_Work task_: Below are the records; restate all of them word for word.

_Records provided_:
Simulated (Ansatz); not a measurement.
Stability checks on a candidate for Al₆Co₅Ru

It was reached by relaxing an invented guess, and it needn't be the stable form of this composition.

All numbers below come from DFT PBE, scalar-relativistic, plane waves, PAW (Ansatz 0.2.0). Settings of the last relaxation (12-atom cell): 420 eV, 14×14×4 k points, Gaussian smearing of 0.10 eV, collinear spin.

_Task output_:
Simulated (Ansatz); not a measurement.
Stability checks on a candidate for Al₆Co₅Ru

It was reached by relaxing an invented guess, and it needn't be the stable form of this composition.

All numbers below come from DFT PBE, scalar-relativistic, plane waves, PAW (Ansatz 0.2.0). Settings of the last relaxation (12-atom cell): 420 eV, 14×14×4 k points, Gaussian smearing of 0.10 eV, collinear spin.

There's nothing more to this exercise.